Record set START
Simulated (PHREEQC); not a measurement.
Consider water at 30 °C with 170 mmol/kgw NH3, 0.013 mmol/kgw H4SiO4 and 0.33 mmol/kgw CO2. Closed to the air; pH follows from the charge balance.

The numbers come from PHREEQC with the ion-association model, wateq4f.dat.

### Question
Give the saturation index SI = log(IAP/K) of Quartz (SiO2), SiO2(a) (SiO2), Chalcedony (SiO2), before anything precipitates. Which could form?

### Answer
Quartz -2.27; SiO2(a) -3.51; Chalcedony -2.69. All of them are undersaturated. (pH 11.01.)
Record set END

## Task item
Repeat the data word for word.

## Reply
Simulated (PHREEQC); not a measurement.
Consider water at 30 °C with 170 mmol/kgw NH3, 0.013 mmol/kgw H4SiO4 and 0.33 mmol/kgw CO2. Closed to the air; pH follows from the charge balance.

The numbers come from PHREEQC with the ion-association model, wateq4f.dat.

### Question
Give the saturation index SI = log(IAP/K) of Quartz (SiO2), SiO2(a) (SiO2), Chalcedony (SiO2), before anything precipitates. Which could form?

### Answer
Quartz -2.27; SiO2(a) -3.51; Chalcedony -2.69. All of them are undersaturated. (pH 11.01.)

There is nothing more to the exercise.